** RECORDED DATA follows **
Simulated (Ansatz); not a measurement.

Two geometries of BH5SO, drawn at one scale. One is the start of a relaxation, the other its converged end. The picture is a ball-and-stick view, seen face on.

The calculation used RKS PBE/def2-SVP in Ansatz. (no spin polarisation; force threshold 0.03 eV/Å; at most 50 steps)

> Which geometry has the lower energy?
** End of RECORDED DATA **

"The calculation used" marks the last line to print; print everything from the first line of the data through that line, unchanged, and nothing more.

Simulated (Ansatz); not a measurement.

Two geometries of BH5SO, drawn at one scale. One is the start of a relaxation, the other its converged end. The picture is a ball-and-stick view, seen face on.

The calculation used RKS PBE/def2-SVP in Ansatz. (no spin polarisation; force threshold 0.03 eV/Å; at most 50 steps)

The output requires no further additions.